[Supplied records Boundary: Start]
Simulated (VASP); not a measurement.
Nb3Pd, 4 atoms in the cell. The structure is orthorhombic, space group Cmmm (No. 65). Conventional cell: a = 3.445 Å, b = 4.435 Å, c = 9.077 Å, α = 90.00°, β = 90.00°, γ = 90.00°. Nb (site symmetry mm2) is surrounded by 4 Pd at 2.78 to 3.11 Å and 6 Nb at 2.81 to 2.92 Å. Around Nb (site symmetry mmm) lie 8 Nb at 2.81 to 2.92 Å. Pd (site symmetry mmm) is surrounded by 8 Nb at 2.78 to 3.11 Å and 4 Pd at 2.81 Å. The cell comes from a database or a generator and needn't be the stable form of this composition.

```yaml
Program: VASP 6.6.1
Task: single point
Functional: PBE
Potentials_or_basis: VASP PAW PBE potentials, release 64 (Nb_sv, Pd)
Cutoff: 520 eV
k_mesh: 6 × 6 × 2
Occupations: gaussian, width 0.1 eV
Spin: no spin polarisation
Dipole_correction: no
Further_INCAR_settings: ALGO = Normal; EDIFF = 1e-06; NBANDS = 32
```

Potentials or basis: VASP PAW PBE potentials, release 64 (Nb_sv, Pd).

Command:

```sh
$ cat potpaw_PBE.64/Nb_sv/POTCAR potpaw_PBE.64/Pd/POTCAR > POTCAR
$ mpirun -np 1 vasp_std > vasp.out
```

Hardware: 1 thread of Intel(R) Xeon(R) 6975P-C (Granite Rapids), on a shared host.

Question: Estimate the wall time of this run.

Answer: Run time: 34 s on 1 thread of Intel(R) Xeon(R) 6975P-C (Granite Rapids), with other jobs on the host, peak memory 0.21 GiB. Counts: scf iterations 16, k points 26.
[Supplied records Boundary: End]

Work order ->
Look back at the entries above. Retype the line with "Hardware: 1 thread", the line with "Question: Estimate the wall time of this run.", and all lines in between.

Exercise solution ->
Hardware: 1 thread of Intel(R) Xeon(R) 6975P-C (Granite Rapids), on a shared host.

Question: Estimate the wall time of this run.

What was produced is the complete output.